Given information:
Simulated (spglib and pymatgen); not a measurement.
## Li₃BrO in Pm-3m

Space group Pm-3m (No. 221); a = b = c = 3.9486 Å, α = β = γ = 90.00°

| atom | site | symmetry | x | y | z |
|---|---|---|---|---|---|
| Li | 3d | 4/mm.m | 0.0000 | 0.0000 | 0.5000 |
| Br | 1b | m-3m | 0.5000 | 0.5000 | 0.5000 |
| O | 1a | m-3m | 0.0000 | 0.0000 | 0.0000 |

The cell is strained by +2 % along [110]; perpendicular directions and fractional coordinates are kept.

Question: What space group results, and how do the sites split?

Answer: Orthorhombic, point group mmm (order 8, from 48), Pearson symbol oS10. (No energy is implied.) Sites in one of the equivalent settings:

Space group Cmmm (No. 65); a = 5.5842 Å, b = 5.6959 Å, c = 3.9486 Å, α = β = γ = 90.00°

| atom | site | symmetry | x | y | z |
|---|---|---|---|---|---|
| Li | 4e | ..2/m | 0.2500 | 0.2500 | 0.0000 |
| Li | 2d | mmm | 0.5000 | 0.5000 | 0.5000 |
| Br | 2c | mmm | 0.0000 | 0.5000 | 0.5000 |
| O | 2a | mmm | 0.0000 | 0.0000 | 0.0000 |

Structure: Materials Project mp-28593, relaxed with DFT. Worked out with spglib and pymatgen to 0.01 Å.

Work order: Go to the line with "mmm | 0.5000 | 0.5000 | 0.5000 |" in the entries above and repeat every line from there through the line with "mmm | 0.0000 | 0.0000 | 0.0000 |", exactly and with no other text.

Task answer:
| Li | 2d | mmm | 0.5000 | 0.5000 | 0.5000 |
| Br | 2c | mmm | 0.0000 | 0.5000 | 0.5000 |
| O | 2a | mmm | 0.0000 | 0.0000 | 0.0000 |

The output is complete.